> **REQUIRED ACTION**
What you give back should match the listing word for word.

> **SOURCE DATA**
--

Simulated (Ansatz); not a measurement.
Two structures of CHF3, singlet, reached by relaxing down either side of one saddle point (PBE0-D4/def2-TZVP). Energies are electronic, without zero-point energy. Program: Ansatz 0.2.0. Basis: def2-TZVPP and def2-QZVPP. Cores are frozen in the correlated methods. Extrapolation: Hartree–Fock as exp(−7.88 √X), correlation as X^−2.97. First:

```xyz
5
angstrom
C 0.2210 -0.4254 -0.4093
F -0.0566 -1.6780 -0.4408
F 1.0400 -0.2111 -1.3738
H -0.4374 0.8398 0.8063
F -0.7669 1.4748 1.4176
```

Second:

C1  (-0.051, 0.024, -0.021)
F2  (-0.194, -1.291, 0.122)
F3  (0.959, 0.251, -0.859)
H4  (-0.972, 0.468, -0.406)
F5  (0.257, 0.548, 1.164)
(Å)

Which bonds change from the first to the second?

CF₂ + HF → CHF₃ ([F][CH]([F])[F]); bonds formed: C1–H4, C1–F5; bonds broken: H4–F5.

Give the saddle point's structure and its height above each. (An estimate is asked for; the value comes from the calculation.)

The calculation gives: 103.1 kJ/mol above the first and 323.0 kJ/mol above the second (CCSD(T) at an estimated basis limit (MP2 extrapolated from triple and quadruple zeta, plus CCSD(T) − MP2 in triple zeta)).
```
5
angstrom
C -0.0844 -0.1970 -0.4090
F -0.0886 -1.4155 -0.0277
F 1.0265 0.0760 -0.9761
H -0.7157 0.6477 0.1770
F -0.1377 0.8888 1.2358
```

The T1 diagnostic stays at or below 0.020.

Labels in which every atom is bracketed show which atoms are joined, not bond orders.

--

> **ANSWER BOX**
Simulated (Ansatz); not a measurement.
Two structures of CHF3, singlet, reached by relaxing down either side of one saddle point (PBE0-D4/def2-TZVP). Energies are electronic, without zero-point energy. Program: Ansatz 0.2.0. Basis: def2-TZVPP and def2-QZVPP. Cores are frozen in the correlated methods. Extrapolation: Hartree–Fock as exp(−7.88 √X), correlation as X^−2.97. First:

```xyz
5
angstrom
C 0.2210 -0.4254 -0.4093
F -0.0566 -1.6780 -0.4408
F 1.0400 -0.2111 -1.3738
H -0.4374 0.8398 0.8063
F -0.7669 1.4748 1.4176
```

Second:

C1  (-0.051, 0.024, -0.021)
F2  (-0.194, -1.291, 0.122)
F3  (0.959, 0.251, -0.859)
H4  (-0.972, 0.468, -0.406)
F5  (0.257, 0.548, 1.164)
(Å)

Which bonds change from the first to the second?

CF₂ + HF → CHF₃ ([F][CH]([F])[F]); bonds formed: C1–H4, C1–F5; bonds broken: H4–F5.

Give the saddle point's structure and its height above each. (An estimate is asked for; the value comes from the calculation.)

The calculation gives: 103.1 kJ/mol above the first and 323.0 kJ/mol above the second (CCSD(T) at an estimated basis limit (MP2 extrapolated from triple and quadruple zeta, plus CCSD(T) − MP2 in triple zeta)).
```
5
angstrom
C -0.0844 -0.1970 -0.4090
F -0.0886 -1.4155 -0.0277
F 1.0265 0.0760 -0.9761
H -0.7157 0.6477 0.1770
F -0.1377 0.8888 1.2358
```

The T1 diagnostic stays at or below 0.020.

Labels in which every atom is bracketed show which atoms are joined, not bond orders.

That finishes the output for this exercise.